=== Begin Enclosure ===

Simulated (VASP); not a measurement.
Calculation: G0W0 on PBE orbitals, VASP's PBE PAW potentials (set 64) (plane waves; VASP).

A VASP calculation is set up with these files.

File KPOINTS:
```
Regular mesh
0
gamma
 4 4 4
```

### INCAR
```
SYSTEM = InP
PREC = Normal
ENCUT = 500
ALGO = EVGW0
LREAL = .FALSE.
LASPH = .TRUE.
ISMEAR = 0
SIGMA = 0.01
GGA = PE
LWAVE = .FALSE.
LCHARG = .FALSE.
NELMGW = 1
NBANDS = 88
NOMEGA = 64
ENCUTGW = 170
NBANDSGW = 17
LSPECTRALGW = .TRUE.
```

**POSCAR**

=== End Enclosure ===

* [REQUIREMENT]
Write out every entry again, keeping each line exactly the same.

* [SOLUTION]
Simulated (VASP); not a measurement.
Calculation: G0W0 on PBE orbitals, VASP's PBE PAW potentials (set 64) (plane waves; VASP).

A VASP calculation is set up with these files.

File KPOINTS:
```
Regular mesh
0
gamma
 4 4 4
```

### INCAR
```
SYSTEM = InP
PREC = Normal
ENCUT = 500
ALGO = EVGW0
LREAL = .FALSE.
LASPH = .TRUE.
ISMEAR = 0
SIGMA = 0.01
GGA = PE
LWAVE = .FALSE.
LCHARG = .FALSE.
NELMGW = 1
NBANDS = 88
NOMEGA = 64
ENCUTGW = 170
NBANDSGW = 17
LSPECTRALGW = .TRUE.
```

**POSCAR**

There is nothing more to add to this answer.